• _PROVIDED RECORDS_
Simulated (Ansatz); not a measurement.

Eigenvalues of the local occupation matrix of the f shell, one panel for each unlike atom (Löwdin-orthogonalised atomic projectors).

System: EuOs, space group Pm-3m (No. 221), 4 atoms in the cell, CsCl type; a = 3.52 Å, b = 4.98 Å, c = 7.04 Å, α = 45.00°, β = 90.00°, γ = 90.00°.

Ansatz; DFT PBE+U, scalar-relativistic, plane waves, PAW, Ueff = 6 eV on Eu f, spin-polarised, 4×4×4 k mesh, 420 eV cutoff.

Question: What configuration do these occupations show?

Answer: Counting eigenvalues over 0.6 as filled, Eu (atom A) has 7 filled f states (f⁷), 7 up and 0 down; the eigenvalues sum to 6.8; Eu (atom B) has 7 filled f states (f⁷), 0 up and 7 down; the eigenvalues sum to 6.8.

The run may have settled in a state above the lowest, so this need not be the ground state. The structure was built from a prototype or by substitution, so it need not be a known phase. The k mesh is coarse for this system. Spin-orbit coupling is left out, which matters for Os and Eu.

• _EXERCISE_
Exactly as they appear, please write out the lines from the opening of the listing above down to the line containing "Question: What configuration", with both end lines included.

• _ANSWER SPACE_
Simulated (Ansatz); not a measurement.

Eigenvalues of the local occupation matrix of the f shell, one panel for each unlike atom (Löwdin-orthogonalised atomic projectors).

System: EuOs, space group Pm-3m (No. 221), 4 atoms in the cell, CsCl type; a = 3.52 Å, b = 4.98 Å, c = 7.04 Å, α = 45.00°, β = 90.00°, γ = 90.00°.

Ansatz; DFT PBE+U, scalar-relativistic, plane waves, PAW, Ueff = 6 eV on Eu f, spin-polarised, 4×4×4 k mesh, 420 eV cutoff.

Question: What configuration do these occupations show?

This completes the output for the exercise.